-- DATA LISTING follows --

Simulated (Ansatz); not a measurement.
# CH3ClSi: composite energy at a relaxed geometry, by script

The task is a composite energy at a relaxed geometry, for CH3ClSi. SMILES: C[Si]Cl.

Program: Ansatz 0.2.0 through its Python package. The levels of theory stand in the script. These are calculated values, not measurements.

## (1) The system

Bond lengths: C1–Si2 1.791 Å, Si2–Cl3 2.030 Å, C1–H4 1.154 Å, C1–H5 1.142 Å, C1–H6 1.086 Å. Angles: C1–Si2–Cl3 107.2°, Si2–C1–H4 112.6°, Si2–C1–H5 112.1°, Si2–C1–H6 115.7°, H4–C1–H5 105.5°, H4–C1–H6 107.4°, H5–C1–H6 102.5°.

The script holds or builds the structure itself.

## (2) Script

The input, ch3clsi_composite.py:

-- DATA LISTING concluded --

*WORK REQUEST*: Could you copy exactly the lines from the first line of the records above through the line containing "## (2) Script", both included, and nothing else?

*EXERCISE OUTPUT*:
Simulated (Ansatz); not a measurement.
# CH3ClSi: composite energy at a relaxed geometry, by script

The task is a composite energy at a relaxed geometry, for CH3ClSi. SMILES: C[Si]Cl.

Program: Ansatz 0.2.0 through its Python package. The levels of theory stand in the script. These are calculated values, not measurements.

## (1) The system

Bond lengths: C1–Si2 1.791 Å, Si2–Cl3 2.030 Å, C1–H4 1.154 Å, C1–H5 1.142 Å, C1–H6 1.086 Å. Angles: C1–Si2–Cl3 107.2°, Si2–C1–H4 112.6°, Si2–C1–H5 112.1°, Si2–C1–H6 115.7°, H4–C1–H5 105.5°, H4–C1–H6 107.4°, H5–C1–H6 102.5°.

The script holds or builds the structure itself.

## (2) Script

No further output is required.